## WORK INSTRUCTION
Return each record shown below exactly, with none omitted.

+===+

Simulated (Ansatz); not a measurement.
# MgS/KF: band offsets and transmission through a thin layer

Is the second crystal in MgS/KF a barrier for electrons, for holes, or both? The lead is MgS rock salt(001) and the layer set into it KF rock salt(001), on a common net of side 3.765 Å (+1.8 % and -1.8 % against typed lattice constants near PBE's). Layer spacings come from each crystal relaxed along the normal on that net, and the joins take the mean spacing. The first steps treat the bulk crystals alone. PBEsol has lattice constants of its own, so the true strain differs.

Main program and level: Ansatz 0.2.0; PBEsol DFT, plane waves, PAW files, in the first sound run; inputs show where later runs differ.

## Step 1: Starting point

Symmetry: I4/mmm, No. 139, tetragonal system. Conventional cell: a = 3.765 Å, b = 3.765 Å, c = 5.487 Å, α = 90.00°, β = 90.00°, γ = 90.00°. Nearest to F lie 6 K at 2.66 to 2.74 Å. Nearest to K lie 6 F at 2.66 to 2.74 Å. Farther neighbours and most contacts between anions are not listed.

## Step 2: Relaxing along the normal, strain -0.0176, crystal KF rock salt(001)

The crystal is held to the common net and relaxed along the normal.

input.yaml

+===+

## PROBLEM SOLUTION
Simulated (Ansatz); not a measurement.
# MgS/KF: band offsets and transmission through a thin layer

Is the second crystal in MgS/KF a barrier for electrons, for holes, or both? The lead is MgS rock salt(001) and the layer set into it KF rock salt(001), on a common net of side 3.765 Å (+1.8 % and -1.8 % against typed lattice constants near PBE's). Layer spacings come from each crystal relaxed along the normal on that net, and the joins take the mean spacing. The first steps treat the bulk crystals alone. PBEsol has lattice constants of its own, so the true strain differs.

Main program and level: Ansatz 0.2.0; PBEsol DFT, plane waves, PAW files, in the first sound run; inputs show where later runs differ.

## Step 1: Starting point

Symmetry: I4/mmm, No. 139, tetragonal system. Conventional cell: a = 3.765 Å, b = 3.765 Å, c = 5.487 Å, α = 90.00°, β = 90.00°, γ = 90.00°. Nearest to F lie 6 K at 2.66 to 2.74 Å. Nearest to K lie 6 F at 2.66 to 2.74 Å. Farther neighbours and most contacts between anions are not listed.

## Step 2: Relaxing along the normal, strain -0.0176, crystal KF rock salt(001)

The crystal is held to the common net and relaxed along the normal.

input.yaml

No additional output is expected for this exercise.